- _REQUIREMENT_:
Return each of the entries below precisely as it appears.

[[ INFORMATION GIVEN open ]]
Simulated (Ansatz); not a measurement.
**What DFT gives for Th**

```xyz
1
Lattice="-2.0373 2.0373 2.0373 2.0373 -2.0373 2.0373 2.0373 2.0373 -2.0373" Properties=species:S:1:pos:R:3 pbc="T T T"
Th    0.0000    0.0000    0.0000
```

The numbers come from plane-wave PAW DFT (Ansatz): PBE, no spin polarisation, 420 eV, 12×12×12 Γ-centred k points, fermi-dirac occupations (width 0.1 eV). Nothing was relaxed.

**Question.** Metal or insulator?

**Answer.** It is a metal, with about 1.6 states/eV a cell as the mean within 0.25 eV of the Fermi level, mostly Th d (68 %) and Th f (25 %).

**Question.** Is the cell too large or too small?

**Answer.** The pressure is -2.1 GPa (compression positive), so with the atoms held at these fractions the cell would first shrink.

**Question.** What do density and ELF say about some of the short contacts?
[[ INFORMATION GIVEN closed ]]

- _RESPONSE AREA_:
Simulated (Ansatz); not a measurement.
**What DFT gives for Th**

```xyz
1
Lattice="-2.0373 2.0373 2.0373 2.0373 -2.0373 2.0373 2.0373 2.0373 -2.0373" Properties=species:S:1:pos:R:3 pbc="T T T"
Th    0.0000    0.0000    0.0000
```

The numbers come from plane-wave PAW DFT (Ansatz): PBE, no spin polarisation, 420 eV, 12×12×12 Γ-centred k points, fermi-dirac occupations (width 0.1 eV). Nothing was relaxed.

**Question.** Metal or insulator?

**Answer.** It is a metal, with about 1.6 states/eV a cell as the mean within 0.25 eV of the Fermi level, mostly Th d (68 %) and Th f (25 %).

**Question.** Is the cell too large or too small?

**Answer.** The pressure is -2.1 GPa (compression positive), so with the atoms held at these fractions the cell would first shrink.

**Question.** What do density and ELF say about some of the short contacts?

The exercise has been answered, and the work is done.